------------------------------
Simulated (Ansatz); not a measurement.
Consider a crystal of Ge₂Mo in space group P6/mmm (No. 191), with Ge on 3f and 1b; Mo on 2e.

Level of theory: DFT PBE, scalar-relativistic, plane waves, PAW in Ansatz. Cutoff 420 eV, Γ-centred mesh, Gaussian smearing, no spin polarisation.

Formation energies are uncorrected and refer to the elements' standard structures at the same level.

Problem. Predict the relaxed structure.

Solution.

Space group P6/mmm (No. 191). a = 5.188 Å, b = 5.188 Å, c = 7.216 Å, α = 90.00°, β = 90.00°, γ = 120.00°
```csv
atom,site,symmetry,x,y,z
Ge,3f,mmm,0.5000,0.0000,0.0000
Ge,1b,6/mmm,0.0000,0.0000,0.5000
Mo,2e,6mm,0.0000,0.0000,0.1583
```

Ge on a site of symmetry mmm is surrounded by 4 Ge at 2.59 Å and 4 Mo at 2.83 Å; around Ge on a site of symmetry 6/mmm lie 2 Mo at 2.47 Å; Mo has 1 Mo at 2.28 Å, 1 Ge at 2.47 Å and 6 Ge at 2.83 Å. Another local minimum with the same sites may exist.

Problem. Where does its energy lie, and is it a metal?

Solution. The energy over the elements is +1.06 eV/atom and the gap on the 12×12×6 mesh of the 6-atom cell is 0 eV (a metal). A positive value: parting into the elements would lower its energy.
------------------------------

Copy down the material above exactly as it is.

Simulated (Ansatz); not a measurement.
Consider a crystal of Ge₂Mo in space group P6/mmm (No. 191), with Ge on 3f and 1b; Mo on 2e.

Level of theory: DFT PBE, scalar-relativistic, plane waves, PAW in Ansatz. Cutoff 420 eV, Γ-centred mesh, Gaussian smearing, no spin polarisation.

Formation energies are uncorrected and refer to the elements' standard structures at the same level.

Problem. Predict the relaxed structure.

Solution.

Space group P6/mmm (No. 191). a = 5.188 Å, b = 5.188 Å, c = 7.216 Å, α = 90.00°, β = 90.00°, γ = 120.00°
```csv
atom,site,symmetry,x,y,z
Ge,3f,mmm,0.5000,0.0000,0.0000
Ge,1b,6/mmm,0.0000,0.0000,0.5000
Mo,2e,6mm,0.0000,0.0000,0.1583
```

Ge on a site of symmetry mmm is surrounded by 4 Ge at 2.59 Å and 4 Mo at 2.83 Å; around Ge on a site of symmetry 6/mmm lie 2 Mo at 2.47 Å; Mo has 1 Mo at 2.28 Å, 1 Ge at 2.47 Å and 6 Ge at 2.83 Å. Another local minimum with the same sites may exist.

Problem. Where does its energy lie, and is it a metal?

Solution. The energy over the elements is +1.06 eV/atom and the gap on the 12×12×6 mesh of the 6-atom cell is 0 eV (a metal). A positive value: parting into the elements would lower its energy.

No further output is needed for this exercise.